▶ _WORK TASK_: The expected output is a verbatim reprint of the lines from the beginning of the data that follows through the line that contains "Style: ball-and-stick. Shown: the".

▶ _MATERIAL SUPPLIED_:
▽

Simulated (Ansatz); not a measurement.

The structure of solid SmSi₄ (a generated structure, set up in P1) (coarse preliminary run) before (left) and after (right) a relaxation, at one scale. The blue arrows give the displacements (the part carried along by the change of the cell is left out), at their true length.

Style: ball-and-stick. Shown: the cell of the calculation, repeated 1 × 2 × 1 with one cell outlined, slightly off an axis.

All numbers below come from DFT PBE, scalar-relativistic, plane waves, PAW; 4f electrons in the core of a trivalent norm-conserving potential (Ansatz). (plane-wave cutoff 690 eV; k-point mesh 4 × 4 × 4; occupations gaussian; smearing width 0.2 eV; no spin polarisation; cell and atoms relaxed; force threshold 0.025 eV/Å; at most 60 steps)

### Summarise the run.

△

▶ _ANSWER SPACE_:
Simulated (Ansatz); not a measurement.

The structure of solid SmSi₄ (a generated structure, set up in P1) (coarse preliminary run) before (left) and after (right) a relaxation, at one scale. The blue arrows give the displacements (the part carried along by the change of the cell is left out), at their true length.

Style: ball-and-stick. Shown: the cell of the calculation, repeated 1 × 2 × 1 with one cell outlined, slightly off an axis.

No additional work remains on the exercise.